Starting at the top of the entries below, print each line exactly until the line with "Thin lines mark the conventional cell." has been printed too.

(Extracted records)
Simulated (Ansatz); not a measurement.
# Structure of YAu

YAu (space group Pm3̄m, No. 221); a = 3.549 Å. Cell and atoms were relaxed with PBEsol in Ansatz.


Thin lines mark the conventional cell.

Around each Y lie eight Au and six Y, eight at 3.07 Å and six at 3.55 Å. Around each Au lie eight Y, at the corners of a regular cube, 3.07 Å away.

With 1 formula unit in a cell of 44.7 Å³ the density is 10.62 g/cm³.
(End Extracted records)

• **Task output**
Simulated (Ansatz); not a measurement.
# Structure of YAu

YAu (space group Pm3̄m, No. 221); a = 3.549 Å. Cell and atoms were relaxed with PBEsol in Ansatz.


Thin lines mark the conventional cell.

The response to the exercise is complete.